Assigned task:
Reproduce word for word the lines between those holding "# Infrared spectrum" and "KBr (space group", inclusive, and nothing else from the data below.

Data excerpts:
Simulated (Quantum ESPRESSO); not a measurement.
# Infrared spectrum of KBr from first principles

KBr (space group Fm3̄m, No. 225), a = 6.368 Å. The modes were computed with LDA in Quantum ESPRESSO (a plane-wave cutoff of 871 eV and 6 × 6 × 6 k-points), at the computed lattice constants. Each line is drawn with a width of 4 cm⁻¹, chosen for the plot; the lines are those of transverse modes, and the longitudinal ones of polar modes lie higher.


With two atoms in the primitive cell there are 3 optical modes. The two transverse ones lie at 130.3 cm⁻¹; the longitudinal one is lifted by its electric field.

Task output:
# Infrared spectrum of KBr from first principles

KBr (space group Fm3̄m, No. 225), a = 6.368 Å. The modes were computed with LDA in Quantum ESPRESSO (a plane-wave cutoff of 871 eV and 6 × 6 × 6 k-points), at the computed lattice constants. Each line is drawn with a width of 4 cm⁻¹, chosen for the plot; the lines are those of transverse modes, and the longitudinal ones of polar modes lie higher.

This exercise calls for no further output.